» Recorded information:
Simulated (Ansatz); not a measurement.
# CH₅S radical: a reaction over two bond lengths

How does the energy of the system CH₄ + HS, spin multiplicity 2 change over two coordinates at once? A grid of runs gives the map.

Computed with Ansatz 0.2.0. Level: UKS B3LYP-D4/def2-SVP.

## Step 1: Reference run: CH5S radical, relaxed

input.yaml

» Work order:
Every line of the listing should be printed again exactly.

» Result:
Simulated (Ansatz); not a measurement.
# CH₅S radical: a reaction over two bond lengths

How does the energy of the system CH₄ + HS, spin multiplicity 2 change over two coordinates at once? A grid of runs gives the map.

Computed with Ansatz 0.2.0. Level: UKS B3LYP-D4/def2-SVP.

## Step 1: Reference run: CH5S radical, relaxed

input.yaml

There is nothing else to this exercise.